**Entries shown**
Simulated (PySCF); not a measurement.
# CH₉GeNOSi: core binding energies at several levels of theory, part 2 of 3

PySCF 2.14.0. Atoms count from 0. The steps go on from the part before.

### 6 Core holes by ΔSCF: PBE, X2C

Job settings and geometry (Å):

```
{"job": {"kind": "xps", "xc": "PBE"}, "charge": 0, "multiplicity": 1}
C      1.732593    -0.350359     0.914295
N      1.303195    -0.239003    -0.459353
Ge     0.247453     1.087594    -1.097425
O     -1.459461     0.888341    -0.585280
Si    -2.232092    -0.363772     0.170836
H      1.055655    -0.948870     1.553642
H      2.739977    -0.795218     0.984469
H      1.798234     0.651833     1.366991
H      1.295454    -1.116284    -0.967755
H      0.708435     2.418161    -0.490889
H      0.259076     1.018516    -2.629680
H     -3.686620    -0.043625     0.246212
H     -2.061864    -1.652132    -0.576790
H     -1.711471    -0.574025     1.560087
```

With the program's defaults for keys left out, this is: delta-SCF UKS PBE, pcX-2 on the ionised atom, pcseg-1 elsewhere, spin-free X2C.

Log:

**Exercise**
Using the material above, transcribe exactly the lines from the line with "# CH₉GeNOSi: core" to the line with "With the program's"; both count, and nothing else goes in.

**Response area**
# CH₉GeNOSi: core binding energies at several levels of theory, part 2 of 3

PySCF 2.14.0. Atoms count from 0. The steps go on from the part before.

### 6 Core holes by ΔSCF: PBE, X2C

Job settings and geometry (Å):

```
{"job": {"kind": "xps", "xc": "PBE"}, "charge": 0, "multiplicity": 1}
C      1.732593    -0.350359     0.914295
N      1.303195    -0.239003    -0.459353
Ge     0.247453     1.087594    -1.097425
O     -1.459461     0.888341    -0.585280
Si    -2.232092    -0.363772     0.170836
H      1.055655    -0.948870     1.553642
H      2.739977    -0.795218     0.984469
H      1.798234     0.651833     1.366991
H      1.295454    -1.116284    -0.967755
H      0.708435     2.418161    -0.490889
H      0.259076     1.018516    -2.629680
H     -3.686620    -0.043625     0.246212
H     -2.061864    -1.652132    -0.576790
H     -1.711471    -0.574025     1.560087
```

With the program's defaults for keys left out, this is: delta-SCF UKS PBE, pcX-2 on the ionised atom, pcseg-1 elsewhere, spin-free X2C.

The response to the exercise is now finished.